[ASSIGNED TASK]: Give back exactly the stretch of data below from the line holding "The structure of" through the line holding "Caveat: the PAW", both ends included, and leave the remaining lines out.

##### DATA

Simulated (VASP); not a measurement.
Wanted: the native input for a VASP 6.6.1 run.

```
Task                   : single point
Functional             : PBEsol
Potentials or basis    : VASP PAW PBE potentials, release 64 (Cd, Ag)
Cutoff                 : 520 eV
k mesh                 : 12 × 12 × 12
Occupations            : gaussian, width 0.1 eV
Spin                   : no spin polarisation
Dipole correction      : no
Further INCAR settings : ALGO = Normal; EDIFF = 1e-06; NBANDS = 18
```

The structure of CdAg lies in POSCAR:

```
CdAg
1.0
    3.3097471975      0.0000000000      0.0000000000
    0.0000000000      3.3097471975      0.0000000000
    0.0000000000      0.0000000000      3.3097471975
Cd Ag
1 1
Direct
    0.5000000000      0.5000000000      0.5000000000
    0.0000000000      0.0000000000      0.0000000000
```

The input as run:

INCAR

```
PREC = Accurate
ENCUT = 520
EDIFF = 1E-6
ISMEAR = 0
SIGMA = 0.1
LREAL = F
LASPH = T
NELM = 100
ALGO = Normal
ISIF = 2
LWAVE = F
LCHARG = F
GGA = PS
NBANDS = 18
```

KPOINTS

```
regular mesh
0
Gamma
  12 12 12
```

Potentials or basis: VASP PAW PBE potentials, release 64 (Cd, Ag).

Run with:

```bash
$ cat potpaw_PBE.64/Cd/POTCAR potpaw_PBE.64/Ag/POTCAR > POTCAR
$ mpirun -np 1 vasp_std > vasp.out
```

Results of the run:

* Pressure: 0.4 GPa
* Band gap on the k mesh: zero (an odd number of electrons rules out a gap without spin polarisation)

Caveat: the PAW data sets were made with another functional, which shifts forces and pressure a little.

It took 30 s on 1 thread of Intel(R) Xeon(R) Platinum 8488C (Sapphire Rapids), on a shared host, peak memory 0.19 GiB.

##########

[YOUR SOLUTION]:
The structure of CdAg lies in POSCAR:

```
CdAg
1.0
    3.3097471975      0.0000000000      0.0000000000
    0.0000000000      3.3097471975      0.0000000000
    0.0000000000      0.0000000000      3.3097471975
Cd Ag
1 1
Direct
    0.5000000000      0.5000000000      0.5000000000
    0.0000000000      0.0000000000      0.0000000000
```

The input as run:

INCAR

```
PREC = Accurate
ENCUT = 520
EDIFF = 1E-6
ISMEAR = 0
SIGMA = 0.1
LREAL = F
LASPH = T
NELM = 100
ALGO = Normal
ISIF = 2
LWAVE = F
LCHARG = F
GGA = PS
NBANDS = 18
```

KPOINTS

```
regular mesh
0
Gamma
  12 12 12
```

Potentials or basis: VASP PAW PBE potentials, release 64 (Cd, Ag).

Run with:

```bash
$ cat potpaw_PBE.64/Cd/POTCAR potpaw_PBE.64/Ag/POTCAR > POTCAR
$ mpirun -np 1 vasp_std > vasp.out
```

Results of the run:

* Pressure: 0.4 GPa
* Band gap on the k mesh: zero (an odd number of electrons rules out a gap without spin polarisation)

Caveat: the PAW data sets were made with another functional, which shifts forces and pressure a little.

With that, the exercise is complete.